+ + + + +
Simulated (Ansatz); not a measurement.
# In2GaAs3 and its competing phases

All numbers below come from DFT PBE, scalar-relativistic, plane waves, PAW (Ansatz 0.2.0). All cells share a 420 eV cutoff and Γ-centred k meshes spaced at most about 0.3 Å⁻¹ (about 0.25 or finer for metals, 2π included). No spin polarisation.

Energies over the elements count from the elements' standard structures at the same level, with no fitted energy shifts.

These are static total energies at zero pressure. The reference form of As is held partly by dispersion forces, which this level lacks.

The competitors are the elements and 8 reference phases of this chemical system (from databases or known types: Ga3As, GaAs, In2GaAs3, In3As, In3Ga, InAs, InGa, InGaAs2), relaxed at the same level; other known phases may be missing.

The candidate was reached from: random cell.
+ + + + +

### Assignment
Please set down the entire listing once more, exactly as it stands.

### Task result
Simulated (Ansatz); not a measurement.
# In2GaAs3 and its competing phases

All numbers below come from DFT PBE, scalar-relativistic, plane waves, PAW (Ansatz 0.2.0). All cells share a 420 eV cutoff and Γ-centred k meshes spaced at most about 0.3 Å⁻¹ (about 0.25 or finer for metals, 2π included). No spin polarisation.

Energies over the elements count from the elements' standard structures at the same level, with no fitted energy shifts.

These are static total energies at zero pressure. The reference form of As is held partly by dispersion forces, which this level lacks.

The competitors are the elements and 8 reference phases of this chemical system (from databases or known types: Ga3As, GaAs, In2GaAs3, In3As, In3Ga, InAs, InGa, InGaAs2), relaxed at the same level; other known phases may be missing.

The candidate was reached from: random cell.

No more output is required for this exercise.